*Action item*
Write out every line exactly, from the first line of the records below through the line that contains "0.0, 0.0] μB".

*Data for review*
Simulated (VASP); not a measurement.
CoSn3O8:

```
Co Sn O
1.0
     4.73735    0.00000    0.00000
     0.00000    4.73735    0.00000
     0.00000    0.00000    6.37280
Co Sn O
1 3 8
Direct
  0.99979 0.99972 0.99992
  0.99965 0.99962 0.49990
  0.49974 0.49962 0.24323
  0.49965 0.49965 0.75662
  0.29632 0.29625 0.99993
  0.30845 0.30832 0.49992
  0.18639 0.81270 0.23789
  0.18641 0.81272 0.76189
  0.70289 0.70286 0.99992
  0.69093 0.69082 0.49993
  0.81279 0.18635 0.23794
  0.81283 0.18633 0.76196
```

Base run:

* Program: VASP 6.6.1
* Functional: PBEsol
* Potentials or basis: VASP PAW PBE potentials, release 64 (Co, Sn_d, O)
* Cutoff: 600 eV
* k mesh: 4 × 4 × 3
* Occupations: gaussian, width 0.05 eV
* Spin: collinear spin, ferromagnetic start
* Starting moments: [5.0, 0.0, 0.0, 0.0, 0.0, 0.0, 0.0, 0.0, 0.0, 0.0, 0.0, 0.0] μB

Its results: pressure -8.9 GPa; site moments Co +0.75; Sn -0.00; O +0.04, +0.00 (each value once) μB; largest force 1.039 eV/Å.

*Task response*
Simulated (VASP); not a measurement.
CoSn3O8:

```
Co Sn O
1.0
     4.73735    0.00000    0.00000
     0.00000    4.73735    0.00000
     0.00000    0.00000    6.37280
Co Sn O
1 3 8
Direct
  0.99979 0.99972 0.99992
  0.99965 0.99962 0.49990
  0.49974 0.49962 0.24323
  0.49965 0.49965 0.75662
  0.29632 0.29625 0.99993
  0.30845 0.30832 0.49992
  0.18639 0.81270 0.23789
  0.18641 0.81272 0.76189
  0.70289 0.70286 0.99992
  0.69093 0.69082 0.49993
  0.81279 0.18635 0.23794
  0.81283 0.18633 0.76196
```

Base run:

* Program: VASP 6.6.1
* Functional: PBEsol
* Potentials or basis: VASP PAW PBE potentials, release 64 (Co, Sn_d, O)
* Cutoff: 600 eV
* k mesh: 4 × 4 × 3
* Occupations: gaussian, width 0.05 eV
* Spin: collinear spin, ferromagnetic start
* Starting moments: [5.0, 0.0, 0.0, 0.0, 0.0, 0.0, 0.0, 0.0, 0.0, 0.0, 0.0, 0.0] μB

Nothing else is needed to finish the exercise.